[Work order] Once the line with "Plane waves to" is found in the data, output it and each following line exactly, up to and including the line with "Problem. Without a", and nothing before or after.

(Beginning of Given entries)

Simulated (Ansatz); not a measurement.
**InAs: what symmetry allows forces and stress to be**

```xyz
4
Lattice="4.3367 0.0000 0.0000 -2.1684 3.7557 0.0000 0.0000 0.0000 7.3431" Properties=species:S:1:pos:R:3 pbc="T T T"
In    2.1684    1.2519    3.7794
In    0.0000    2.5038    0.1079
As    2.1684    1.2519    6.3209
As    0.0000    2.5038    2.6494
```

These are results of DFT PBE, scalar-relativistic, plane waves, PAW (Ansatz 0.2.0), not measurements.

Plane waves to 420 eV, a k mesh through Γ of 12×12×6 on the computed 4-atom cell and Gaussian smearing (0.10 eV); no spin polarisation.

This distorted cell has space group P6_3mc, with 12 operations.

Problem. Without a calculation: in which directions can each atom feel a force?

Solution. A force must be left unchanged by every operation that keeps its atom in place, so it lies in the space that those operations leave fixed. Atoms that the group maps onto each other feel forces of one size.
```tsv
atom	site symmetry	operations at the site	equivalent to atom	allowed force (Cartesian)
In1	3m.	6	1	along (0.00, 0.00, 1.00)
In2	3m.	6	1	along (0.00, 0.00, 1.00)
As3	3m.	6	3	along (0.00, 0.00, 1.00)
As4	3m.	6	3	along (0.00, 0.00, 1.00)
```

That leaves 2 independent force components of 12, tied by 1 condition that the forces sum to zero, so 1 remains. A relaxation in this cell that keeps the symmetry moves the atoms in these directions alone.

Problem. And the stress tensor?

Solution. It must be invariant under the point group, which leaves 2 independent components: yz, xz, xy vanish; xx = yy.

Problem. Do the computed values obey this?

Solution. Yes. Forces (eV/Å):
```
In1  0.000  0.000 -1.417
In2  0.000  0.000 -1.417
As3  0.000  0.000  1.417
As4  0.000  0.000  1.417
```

(End of Given entries)

[Your solution]
Plane waves to 420 eV, a k mesh through Γ of 12×12×6 on the computed 4-atom cell and Gaussian smearing (0.10 eV); no spin polarisation.

This distorted cell has space group P6_3mc, with 12 operations.

Problem. Without a calculation: in which directions can each atom feel a force?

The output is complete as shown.